» DATA SHOWN
Segment Open
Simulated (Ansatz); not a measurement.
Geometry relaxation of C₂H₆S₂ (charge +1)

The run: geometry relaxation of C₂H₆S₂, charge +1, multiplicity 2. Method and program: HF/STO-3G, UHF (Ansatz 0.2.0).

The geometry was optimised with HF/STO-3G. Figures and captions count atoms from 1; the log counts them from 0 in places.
Segment Closed

» WORK TASK
Restate each of the records exactly, leaving nothing out.

» EXERCISE RESPONSE
Simulated (Ansatz); not a measurement.
Geometry relaxation of C₂H₆S₂ (charge +1)

The run: geometry relaxation of C₂H₆S₂, charge +1, multiplicity 2. Method and program: HF/STO-3G, UHF (Ansatz 0.2.0).

The geometry was optimised with HF/STO-3G. Figures and captions count atoms from 1; the log counts them from 0 in places.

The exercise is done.